Retyping the records exactly, down to the last line, is the whole job.

**** Given data

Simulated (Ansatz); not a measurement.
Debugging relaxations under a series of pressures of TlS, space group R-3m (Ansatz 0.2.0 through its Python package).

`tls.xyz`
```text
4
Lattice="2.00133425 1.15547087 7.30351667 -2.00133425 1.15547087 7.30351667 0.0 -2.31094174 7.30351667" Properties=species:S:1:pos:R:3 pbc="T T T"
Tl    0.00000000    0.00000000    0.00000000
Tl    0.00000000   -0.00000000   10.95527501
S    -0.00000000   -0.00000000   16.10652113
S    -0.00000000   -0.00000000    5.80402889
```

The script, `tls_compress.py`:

********

- Task response
Simulated (Ansatz); not a measurement.
Debugging relaxations under a series of pressures of TlS, space group R-3m (Ansatz 0.2.0 through its Python package).

`tls.xyz`
```text
4
Lattice="2.00133425 1.15547087 7.30351667 -2.00133425 1.15547087 7.30351667 0.0 -2.31094174 7.30351667" Properties=species:S:1:pos:R:3 pbc="T T T"
Tl    0.00000000    0.00000000    0.00000000
Tl    0.00000000   -0.00000000   10.95527501
S    -0.00000000   -0.00000000   16.10652113
S    -0.00000000   -0.00000000    5.80402889
```

The script, `tls_compress.py`:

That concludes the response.